# Study material
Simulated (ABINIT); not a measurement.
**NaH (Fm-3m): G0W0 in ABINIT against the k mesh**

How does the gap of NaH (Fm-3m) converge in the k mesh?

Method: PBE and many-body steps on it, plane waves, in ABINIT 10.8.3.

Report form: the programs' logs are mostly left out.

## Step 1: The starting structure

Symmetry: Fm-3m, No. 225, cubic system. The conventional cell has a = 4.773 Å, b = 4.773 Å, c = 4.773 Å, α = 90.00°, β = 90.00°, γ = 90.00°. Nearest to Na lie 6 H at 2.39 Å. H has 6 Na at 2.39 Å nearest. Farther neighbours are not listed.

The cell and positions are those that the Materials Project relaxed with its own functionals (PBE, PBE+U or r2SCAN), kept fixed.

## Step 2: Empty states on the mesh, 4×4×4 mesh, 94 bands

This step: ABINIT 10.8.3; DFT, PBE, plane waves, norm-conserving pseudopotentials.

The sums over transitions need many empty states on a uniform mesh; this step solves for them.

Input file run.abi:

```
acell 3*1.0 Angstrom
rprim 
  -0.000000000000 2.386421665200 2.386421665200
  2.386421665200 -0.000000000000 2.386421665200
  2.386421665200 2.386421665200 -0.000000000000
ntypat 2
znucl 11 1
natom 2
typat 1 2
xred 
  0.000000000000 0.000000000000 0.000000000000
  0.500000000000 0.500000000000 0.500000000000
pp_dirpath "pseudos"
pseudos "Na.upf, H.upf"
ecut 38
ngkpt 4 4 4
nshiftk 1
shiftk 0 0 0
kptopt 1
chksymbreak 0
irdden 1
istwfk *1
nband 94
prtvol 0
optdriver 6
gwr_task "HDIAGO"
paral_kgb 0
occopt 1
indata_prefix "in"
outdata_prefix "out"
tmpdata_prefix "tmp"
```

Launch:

# Work order
Give the exact lines, and only those, from the line containing "The cell and" through the line containing "## Step 2: Empty" in the entries above.

# Answer section
The cell and positions are those that the Materials Project relaxed with its own functionals (PBE, PBE+U or r2SCAN), kept fixed.

## Step 2: Empty states on the mesh, 4×4×4 mesh, 94 bands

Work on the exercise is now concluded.